**Brief:** Below is some data. Retype exactly the lines starting at the one with "mesh (eV) |" and ending at the one with "B is lowest, 142".

=== Section Start ===

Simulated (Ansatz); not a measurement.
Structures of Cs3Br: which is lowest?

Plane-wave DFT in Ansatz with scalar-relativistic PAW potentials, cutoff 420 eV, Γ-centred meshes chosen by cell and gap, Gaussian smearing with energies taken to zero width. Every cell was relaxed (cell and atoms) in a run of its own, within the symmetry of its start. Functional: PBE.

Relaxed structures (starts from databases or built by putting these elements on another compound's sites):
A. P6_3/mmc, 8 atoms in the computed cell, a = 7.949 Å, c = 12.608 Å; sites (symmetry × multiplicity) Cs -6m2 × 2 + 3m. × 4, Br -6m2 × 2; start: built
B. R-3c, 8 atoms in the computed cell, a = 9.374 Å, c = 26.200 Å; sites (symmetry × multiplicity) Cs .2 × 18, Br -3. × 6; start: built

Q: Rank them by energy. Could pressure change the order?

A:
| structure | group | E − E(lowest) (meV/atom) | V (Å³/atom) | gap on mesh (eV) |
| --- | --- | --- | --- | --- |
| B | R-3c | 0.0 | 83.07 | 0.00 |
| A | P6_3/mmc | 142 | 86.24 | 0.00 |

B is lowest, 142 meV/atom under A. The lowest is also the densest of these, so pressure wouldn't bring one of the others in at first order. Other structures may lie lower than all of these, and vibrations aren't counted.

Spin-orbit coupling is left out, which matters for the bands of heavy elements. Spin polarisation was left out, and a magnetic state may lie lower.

=== Section End ===

**Solution:**
| structure | group | E − E(lowest) (meV/atom) | V (Å³/atom) | gap on mesh (eV) |
| --- | --- | --- | --- | --- |
| B | R-3c | 0.0 | 83.07 | 0.00 |
| A | P6_3/mmc | 142 | 86.24 | 0.00 |

B is lowest, 142 meV/atom under A. The lowest is also the densest of these, so pressure wouldn't bring one of the others in at first order. Other structures may lie lower than all of these, and vibrations aren't counted.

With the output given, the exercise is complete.